Work instruction: An identical transcription of the records is required.

+---+
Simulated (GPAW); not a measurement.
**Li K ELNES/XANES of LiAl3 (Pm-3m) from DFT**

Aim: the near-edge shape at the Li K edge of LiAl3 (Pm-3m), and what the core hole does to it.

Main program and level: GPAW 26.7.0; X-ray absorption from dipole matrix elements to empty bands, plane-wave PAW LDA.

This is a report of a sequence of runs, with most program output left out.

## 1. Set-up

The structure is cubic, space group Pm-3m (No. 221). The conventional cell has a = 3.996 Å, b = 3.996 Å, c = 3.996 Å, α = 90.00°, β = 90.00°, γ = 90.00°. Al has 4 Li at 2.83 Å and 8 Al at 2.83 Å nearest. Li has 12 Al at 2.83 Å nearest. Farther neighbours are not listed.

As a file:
+---+

Exercise answer:
Simulated (GPAW); not a measurement.
**Li K ELNES/XANES of LiAl3 (Pm-3m) from DFT**

Aim: the near-edge shape at the Li K edge of LiAl3 (Pm-3m), and what the core hole does to it.

Main program and level: GPAW 26.7.0; X-ray absorption from dipole matrix elements to empty bands, plane-wave PAW LDA.

This is a report of a sequence of runs, with most program output left out.

## 1. Set-up

The structure is cubic, space group Pm-3m (No. 221). The conventional cell has a = 3.996 Å, b = 3.996 Å, c = 3.996 Å, α = 90.00°, β = 90.00°, γ = 90.00°. Al has 4 Li at 2.83 Å and 8 Al at 2.83 Å nearest. Li has 12 Al at 2.83 Å nearest. Farther neighbours are not listed.

As a file:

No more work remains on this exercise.